The response must contain the complete data, printed exactly.

**Raw data**
== Segment start ==
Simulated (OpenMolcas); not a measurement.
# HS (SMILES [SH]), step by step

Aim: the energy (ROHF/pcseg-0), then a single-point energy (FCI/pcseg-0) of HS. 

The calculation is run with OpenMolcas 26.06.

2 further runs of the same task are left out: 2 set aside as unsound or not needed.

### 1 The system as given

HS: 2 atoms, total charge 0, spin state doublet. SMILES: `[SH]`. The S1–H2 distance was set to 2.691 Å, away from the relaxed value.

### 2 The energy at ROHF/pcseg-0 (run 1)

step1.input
== Segment end ==

**Task result**
Simulated (OpenMolcas); not a measurement.
# HS (SMILES [SH]), step by step

Aim: the energy (ROHF/pcseg-0), then a single-point energy (FCI/pcseg-0) of HS. 

The calculation is run with OpenMolcas 26.06.

2 further runs of the same task are left out: 2 set aside as unsound or not needed.

### 1 The system as given

HS: 2 atoms, total charge 0, spin state doublet. SMILES: `[SH]`. The S1–H2 distance was set to 2.691 Å, away from the relaxed value.

### 2 The energy at ROHF/pcseg-0 (run 1)

step1.input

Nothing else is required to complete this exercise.